> Data section
----------------

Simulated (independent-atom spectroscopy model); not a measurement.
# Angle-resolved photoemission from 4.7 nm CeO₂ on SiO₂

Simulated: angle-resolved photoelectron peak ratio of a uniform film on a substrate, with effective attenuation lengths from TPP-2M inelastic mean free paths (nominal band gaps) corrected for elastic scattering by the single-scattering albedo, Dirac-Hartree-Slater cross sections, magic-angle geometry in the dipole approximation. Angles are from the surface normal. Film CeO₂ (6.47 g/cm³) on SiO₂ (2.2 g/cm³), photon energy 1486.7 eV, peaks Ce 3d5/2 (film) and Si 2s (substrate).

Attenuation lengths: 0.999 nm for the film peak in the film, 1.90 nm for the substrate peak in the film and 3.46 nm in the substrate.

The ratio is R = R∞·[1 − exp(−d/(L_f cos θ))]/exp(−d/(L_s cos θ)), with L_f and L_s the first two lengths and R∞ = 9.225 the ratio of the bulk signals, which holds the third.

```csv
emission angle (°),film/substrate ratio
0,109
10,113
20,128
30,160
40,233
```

----------------

> Task item
Every entry must appear in the answer exactly as written.

> Task solution
Simulated (independent-atom spectroscopy model); not a measurement.
# Angle-resolved photoemission from 4.7 nm CeO₂ on SiO₂

Simulated: angle-resolved photoelectron peak ratio of a uniform film on a substrate, with effective attenuation lengths from TPP-2M inelastic mean free paths (nominal band gaps) corrected for elastic scattering by the single-scattering albedo, Dirac-Hartree-Slater cross sections, magic-angle geometry in the dipole approximation. Angles are from the surface normal. Film CeO₂ (6.47 g/cm³) on SiO₂ (2.2 g/cm³), photon energy 1486.7 eV, peaks Ce 3d5/2 (film) and Si 2s (substrate).

Attenuation lengths: 0.999 nm for the film peak in the film, 1.90 nm for the substrate peak in the film and 3.46 nm in the substrate.

The ratio is R = R∞·[1 − exp(−d/(L_f cos θ))]/exp(−d/(L_s cos θ)), with L_f and L_s the first two lengths and R∞ = 9.225 the ratio of the bulk signals, which holds the third.

```csv
emission angle (°),film/substrate ratio
0,109
10,113
20,128
30,160
40,233
```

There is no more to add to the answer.